ASSIGNMENT >> The required output is the complete listing, copied word for word.

[DATASET CONTENT Boundary: Start]
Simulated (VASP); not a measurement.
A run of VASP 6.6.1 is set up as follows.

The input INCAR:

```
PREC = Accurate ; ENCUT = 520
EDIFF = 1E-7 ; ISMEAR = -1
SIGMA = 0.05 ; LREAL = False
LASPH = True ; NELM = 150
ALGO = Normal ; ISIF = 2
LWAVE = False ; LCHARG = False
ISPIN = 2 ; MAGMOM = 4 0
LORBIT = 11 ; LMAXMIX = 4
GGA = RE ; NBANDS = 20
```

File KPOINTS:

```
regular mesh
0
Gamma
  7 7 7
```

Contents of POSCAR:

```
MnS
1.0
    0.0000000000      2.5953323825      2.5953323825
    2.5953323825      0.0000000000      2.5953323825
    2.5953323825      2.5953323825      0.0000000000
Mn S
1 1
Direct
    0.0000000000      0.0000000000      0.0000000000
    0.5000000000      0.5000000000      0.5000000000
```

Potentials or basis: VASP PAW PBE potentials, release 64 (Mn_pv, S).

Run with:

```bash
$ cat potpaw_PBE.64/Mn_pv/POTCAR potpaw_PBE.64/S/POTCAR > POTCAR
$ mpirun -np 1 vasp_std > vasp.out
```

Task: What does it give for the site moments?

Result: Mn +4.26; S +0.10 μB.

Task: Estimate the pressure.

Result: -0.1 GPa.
[DATASET CONTENT Boundary: End]

RESULT >>
Simulated (VASP); not a measurement.
A run of VASP 6.6.1 is set up as follows.

The input INCAR:

```
PREC = Accurate ; ENCUT = 520
EDIFF = 1E-7 ; ISMEAR = -1
SIGMA = 0.05 ; LREAL = False
LASPH = True ; NELM = 150
ALGO = Normal ; ISIF = 2
LWAVE = False ; LCHARG = False
ISPIN = 2 ; MAGMOM = 4 0
LORBIT = 11 ; LMAXMIX = 4
GGA = RE ; NBANDS = 20
```

File KPOINTS:

```
regular mesh
0
Gamma
  7 7 7
```

Contents of POSCAR:

```
MnS
1.0
    0.0000000000      2.5953323825      2.5953323825
    2.5953323825      0.0000000000      2.5953323825
    2.5953323825      2.5953323825      0.0000000000
Mn S
1 1
Direct
    0.0000000000      0.0000000000      0.0000000000
    0.5000000000      0.5000000000      0.5000000000
```

Potentials or basis: VASP PAW PBE potentials, release 64 (Mn_pv, S).

Run with:

```bash
$ cat potpaw_PBE.64/Mn_pv/POTCAR potpaw_PBE.64/S/POTCAR > POTCAR
$ mpirun -np 1 vasp_std > vasp.out
```

Task: What does it give for the site moments?

Result: Mn +4.26; S +0.10 μB.

Task: Estimate the pressure.

Result: -0.1 GPa.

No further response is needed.